### WORK TASK
When you output the entries, begin with the first line and end with the line containing "Charge 0, spin multiplicity 2.", keeping each line exactly as it is.

========
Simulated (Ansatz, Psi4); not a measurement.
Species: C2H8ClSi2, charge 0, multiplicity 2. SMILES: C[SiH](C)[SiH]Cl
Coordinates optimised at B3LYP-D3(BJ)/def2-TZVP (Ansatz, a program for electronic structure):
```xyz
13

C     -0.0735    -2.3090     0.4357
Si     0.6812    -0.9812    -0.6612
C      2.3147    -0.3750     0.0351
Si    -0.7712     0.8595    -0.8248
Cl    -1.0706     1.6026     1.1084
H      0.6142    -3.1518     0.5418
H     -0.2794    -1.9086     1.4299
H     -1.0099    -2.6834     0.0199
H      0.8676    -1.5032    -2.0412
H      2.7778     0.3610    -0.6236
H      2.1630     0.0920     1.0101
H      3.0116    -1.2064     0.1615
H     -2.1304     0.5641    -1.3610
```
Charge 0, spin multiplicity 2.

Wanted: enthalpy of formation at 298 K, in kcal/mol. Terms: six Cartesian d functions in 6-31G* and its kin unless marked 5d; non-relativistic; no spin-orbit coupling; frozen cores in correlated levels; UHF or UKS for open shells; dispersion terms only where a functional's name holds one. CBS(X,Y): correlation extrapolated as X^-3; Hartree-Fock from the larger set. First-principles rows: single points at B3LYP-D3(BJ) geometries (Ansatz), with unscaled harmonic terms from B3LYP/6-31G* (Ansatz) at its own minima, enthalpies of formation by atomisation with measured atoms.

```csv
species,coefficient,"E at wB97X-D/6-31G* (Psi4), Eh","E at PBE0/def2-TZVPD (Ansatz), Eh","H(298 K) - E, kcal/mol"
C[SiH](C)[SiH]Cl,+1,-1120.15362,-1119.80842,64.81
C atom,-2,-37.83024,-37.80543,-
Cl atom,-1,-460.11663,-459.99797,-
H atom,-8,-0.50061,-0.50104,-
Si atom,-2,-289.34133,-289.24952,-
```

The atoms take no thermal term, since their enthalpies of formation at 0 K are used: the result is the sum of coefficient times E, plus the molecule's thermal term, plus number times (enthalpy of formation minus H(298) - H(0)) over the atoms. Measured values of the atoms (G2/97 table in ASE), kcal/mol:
========

### YOUR RESPONSE
Simulated (Ansatz, Psi4); not a measurement.
Species: C2H8ClSi2, charge 0, multiplicity 2. SMILES: C[SiH](C)[SiH]Cl
Coordinates optimised at B3LYP-D3(BJ)/def2-TZVP (Ansatz, a program for electronic structure):
```xyz
13

C     -0.0735    -2.3090     0.4357
Si     0.6812    -0.9812    -0.6612
C      2.3147    -0.3750     0.0351
Si    -0.7712     0.8595    -0.8248
Cl    -1.0706     1.6026     1.1084
H      0.6142    -3.1518     0.5418
H     -0.2794    -1.9086     1.4299
H     -1.0099    -2.6834     0.0199
H      0.8676    -1.5032    -2.0412
H      2.7778     0.3610    -0.6236
H      2.1630     0.0920     1.0101
H      3.0116    -1.2064     0.1615
H     -2.1304     0.5641    -1.3610
```
Charge 0, spin multiplicity 2.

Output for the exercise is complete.